Record excerpts.

________________________

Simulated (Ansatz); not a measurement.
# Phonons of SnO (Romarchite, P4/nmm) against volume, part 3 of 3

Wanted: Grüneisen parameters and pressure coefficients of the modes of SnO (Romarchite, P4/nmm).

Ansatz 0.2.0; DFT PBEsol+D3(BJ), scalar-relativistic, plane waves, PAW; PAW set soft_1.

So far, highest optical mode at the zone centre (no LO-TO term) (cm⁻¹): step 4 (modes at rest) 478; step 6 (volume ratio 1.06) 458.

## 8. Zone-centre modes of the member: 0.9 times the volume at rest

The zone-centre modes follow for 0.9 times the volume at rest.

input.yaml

________________________

The records above need to be output again, verbatim.

Simulated (Ansatz); not a measurement.
# Phonons of SnO (Romarchite, P4/nmm) against volume, part 3 of 3

Wanted: Grüneisen parameters and pressure coefficients of the modes of SnO (Romarchite, P4/nmm).

Ansatz 0.2.0; DFT PBEsol+D3(BJ), scalar-relativistic, plane waves, PAW; PAW set soft_1.

So far, highest optical mode at the zone centre (no LO-TO term) (cm⁻¹): step 4 (modes at rest) 478; step 6 (volume ratio 1.06) 458.

## 8. Zone-centre modes of the member: 0.9 times the volume at rest

The zone-centre modes follow for 0.9 times the volume at rest.

input.yaml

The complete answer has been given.